> [Required action]
The stretch wanted below opens at the line containing "plane, σyy: -2.45" and closes at the line containing "- biaxial strain of +2.5 % in the xy plane, largest". Please return it exactly, with no other lines.

□ □ □ □
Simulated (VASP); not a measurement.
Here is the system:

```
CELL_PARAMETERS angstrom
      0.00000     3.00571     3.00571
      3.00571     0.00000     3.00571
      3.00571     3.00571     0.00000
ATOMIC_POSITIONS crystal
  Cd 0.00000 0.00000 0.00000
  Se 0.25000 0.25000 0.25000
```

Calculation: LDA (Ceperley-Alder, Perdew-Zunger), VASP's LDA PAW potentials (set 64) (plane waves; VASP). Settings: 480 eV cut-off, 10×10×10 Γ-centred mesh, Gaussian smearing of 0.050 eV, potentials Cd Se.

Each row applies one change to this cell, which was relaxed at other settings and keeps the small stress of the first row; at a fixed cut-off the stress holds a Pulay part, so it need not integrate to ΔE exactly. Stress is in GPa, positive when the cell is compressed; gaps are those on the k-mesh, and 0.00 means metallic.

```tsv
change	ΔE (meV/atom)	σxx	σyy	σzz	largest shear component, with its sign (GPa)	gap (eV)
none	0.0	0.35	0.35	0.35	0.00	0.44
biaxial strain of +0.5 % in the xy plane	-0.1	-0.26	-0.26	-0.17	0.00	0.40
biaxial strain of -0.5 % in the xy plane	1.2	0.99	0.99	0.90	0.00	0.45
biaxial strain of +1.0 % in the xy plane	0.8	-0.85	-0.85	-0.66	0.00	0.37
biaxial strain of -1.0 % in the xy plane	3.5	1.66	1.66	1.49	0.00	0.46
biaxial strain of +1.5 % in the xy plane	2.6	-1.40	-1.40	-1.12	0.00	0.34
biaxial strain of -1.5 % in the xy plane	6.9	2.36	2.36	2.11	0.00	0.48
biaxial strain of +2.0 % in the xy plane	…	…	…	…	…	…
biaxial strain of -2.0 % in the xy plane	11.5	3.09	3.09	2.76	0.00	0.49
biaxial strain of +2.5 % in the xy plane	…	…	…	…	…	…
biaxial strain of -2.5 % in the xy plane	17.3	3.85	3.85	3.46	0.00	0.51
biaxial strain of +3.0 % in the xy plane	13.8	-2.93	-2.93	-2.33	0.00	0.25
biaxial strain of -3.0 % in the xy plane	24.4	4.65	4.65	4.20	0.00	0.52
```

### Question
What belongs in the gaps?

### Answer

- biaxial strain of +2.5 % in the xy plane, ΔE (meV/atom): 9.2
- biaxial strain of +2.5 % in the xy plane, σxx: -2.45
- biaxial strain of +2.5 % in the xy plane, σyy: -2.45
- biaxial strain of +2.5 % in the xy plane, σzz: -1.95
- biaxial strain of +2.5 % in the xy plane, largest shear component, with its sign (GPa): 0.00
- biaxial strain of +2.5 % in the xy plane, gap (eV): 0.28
□ □ □ □

> [Result]
- biaxial strain of +2.5 % in the xy plane, σyy: -2.45
- biaxial strain of +2.5 % in the xy plane, σzz: -1.95
- biaxial strain of +2.5 % in the xy plane, largest shear component, with its sign (GPa): 0.00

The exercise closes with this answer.